**ASSIGNMENT**
Return every line from the one with "Two geometries of" through the one with "Method: Ansatz 0.2.0, DFT", inclusive, exactly as it appears below.

(DATA FOR ANALYSIS Opens)

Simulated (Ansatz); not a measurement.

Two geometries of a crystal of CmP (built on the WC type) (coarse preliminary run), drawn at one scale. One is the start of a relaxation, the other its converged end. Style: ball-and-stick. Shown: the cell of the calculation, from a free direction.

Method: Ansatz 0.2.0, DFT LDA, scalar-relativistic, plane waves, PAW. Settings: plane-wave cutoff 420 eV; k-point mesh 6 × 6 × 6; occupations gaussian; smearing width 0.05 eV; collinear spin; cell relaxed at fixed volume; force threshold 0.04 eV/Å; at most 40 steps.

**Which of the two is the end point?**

(DATA FOR ANALYSIS Closes)

**WORKED SOLUTION**
Two geometries of a crystal of CmP (built on the WC type) (coarse preliminary run), drawn at one scale. One is the start of a relaxation, the other its converged end. Style: ball-and-stick. Shown: the cell of the calculation, from a free direction.

Method: Ansatz 0.2.0, DFT LDA, scalar-relativistic, plane waves, PAW. Settings: plane-wave cutoff 420 eV; k-point mesh 6 × 6 × 6; occupations gaussian; smearing width 0.05 eV; collinear spin; cell relaxed at fixed volume; force threshold 0.04 eV/Å; at most 40 steps.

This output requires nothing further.